*** Opening of GIVEN DATA ***

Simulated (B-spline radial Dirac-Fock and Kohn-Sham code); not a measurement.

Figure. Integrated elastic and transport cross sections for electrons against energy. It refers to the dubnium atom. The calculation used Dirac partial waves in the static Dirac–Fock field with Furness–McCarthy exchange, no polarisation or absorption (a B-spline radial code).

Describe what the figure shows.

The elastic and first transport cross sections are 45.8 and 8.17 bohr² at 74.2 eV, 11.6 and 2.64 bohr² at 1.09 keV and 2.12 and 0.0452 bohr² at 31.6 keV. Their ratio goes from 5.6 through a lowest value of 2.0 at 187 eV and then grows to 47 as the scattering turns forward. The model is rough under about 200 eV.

*** Close of GIVEN DATA ***

--- REQUIREMENT ---
Each line from the top of the material above through the line with "Describe what the figure shows." must be echoed exactly, and no other line.

--- ANSWER BOX ---
Simulated (B-spline radial Dirac-Fock and Kohn-Sham code); not a measurement.

Figure. Integrated elastic and transport cross sections for electrons against energy. It refers to the dubnium atom. The calculation used Dirac partial waves in the static Dirac–Fock field with Furness–McCarthy exchange, no polarisation or absorption (a B-spline radial code).

Describe what the figure shows.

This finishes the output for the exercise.